[Opening Excerpted data section]
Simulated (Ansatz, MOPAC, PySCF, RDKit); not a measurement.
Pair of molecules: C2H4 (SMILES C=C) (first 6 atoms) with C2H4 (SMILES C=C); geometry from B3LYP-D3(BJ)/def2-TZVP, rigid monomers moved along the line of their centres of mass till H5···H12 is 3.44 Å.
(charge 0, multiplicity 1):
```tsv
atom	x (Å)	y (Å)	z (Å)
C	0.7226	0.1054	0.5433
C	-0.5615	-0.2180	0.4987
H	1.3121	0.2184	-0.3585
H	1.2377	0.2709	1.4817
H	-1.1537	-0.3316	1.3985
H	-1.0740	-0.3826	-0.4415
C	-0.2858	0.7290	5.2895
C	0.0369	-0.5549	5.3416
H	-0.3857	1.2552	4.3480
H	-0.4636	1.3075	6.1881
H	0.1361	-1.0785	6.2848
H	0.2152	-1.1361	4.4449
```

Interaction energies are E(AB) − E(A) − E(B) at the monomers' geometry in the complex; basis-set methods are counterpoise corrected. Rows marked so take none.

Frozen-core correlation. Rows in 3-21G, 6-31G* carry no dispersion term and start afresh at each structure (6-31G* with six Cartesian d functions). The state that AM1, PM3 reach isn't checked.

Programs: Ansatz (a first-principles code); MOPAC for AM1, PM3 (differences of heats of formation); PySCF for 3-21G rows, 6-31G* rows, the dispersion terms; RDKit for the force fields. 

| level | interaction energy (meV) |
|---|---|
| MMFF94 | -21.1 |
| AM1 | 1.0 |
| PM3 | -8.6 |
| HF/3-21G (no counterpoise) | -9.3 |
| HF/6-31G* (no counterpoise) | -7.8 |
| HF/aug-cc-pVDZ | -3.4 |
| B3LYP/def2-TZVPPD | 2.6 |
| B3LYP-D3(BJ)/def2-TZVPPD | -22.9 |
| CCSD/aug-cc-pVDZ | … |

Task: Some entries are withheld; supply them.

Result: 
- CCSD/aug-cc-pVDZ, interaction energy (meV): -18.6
[Closing Excerpted data section]

● Work task: The records above should be printed exactly, please, from the first line through the line containing "Interaction energies are", with both ends kept and nothing past it.

● Response area:
Simulated (Ansatz, MOPAC, PySCF, RDKit); not a measurement.
Pair of molecules: C2H4 (SMILES C=C) (first 6 atoms) with C2H4 (SMILES C=C); geometry from B3LYP-D3(BJ)/def2-TZVP, rigid monomers moved along the line of their centres of mass till H5···H12 is 3.44 Å.
(charge 0, multiplicity 1):
```tsv
atom	x (Å)	y (Å)	z (Å)
C	0.7226	0.1054	0.5433
C	-0.5615	-0.2180	0.4987
H	1.3121	0.2184	-0.3585
H	1.2377	0.2709	1.4817
H	-1.1537	-0.3316	1.3985
H	-1.0740	-0.3826	-0.4415
C	-0.2858	0.7290	5.2895
C	0.0369	-0.5549	5.3416
H	-0.3857	1.2552	4.3480
H	-0.4636	1.3075	6.1881
H	0.1361	-1.0785	6.2848
H	0.2152	-1.1361	4.4449
```

Interaction energies are E(AB) − E(A) − E(B) at the monomers' geometry in the complex; basis-set methods are counterpoise corrected. Rows marked so take none.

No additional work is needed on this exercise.